Information START
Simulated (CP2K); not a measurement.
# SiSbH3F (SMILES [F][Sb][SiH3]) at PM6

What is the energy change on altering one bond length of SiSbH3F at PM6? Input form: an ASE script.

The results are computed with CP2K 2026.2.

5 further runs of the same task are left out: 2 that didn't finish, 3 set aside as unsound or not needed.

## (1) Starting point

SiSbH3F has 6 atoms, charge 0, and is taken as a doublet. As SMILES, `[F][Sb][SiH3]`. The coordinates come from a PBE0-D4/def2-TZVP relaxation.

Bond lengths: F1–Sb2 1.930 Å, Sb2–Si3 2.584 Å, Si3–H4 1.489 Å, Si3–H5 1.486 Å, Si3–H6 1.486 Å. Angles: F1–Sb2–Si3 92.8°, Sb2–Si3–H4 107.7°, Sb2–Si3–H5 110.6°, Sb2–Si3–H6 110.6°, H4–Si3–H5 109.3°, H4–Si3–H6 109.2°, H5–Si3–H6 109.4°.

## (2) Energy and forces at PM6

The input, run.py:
Information END

The reply should hold only the lines of the listing above starting at the line containing "## (1) Starting point" and ending at the line containing "## (2) Energy and forces at PM6", exactly as written.

Response area
## (1) Starting point

SiSbH3F has 6 atoms, charge 0, and is taken as a doublet. As SMILES, `[F][Sb][SiH3]`. The coordinates come from a PBE0-D4/def2-TZVP relaxation.

Bond lengths: F1–Sb2 1.930 Å, Sb2–Si3 2.584 Å, Si3–H4 1.489 Å, Si3–H5 1.486 Å, Si3–H6 1.486 Å. Angles: F1–Sb2–Si3 92.8°, Sb2–Si3–H4 107.7°, Sb2–Si3–H5 110.6°, Sb2–Si3–H6 110.6°, H4–Si3–H5 109.3°, H4–Si3–H6 109.2°, H5–Si3–H6 109.4°.

## (2) Energy and forces at PM6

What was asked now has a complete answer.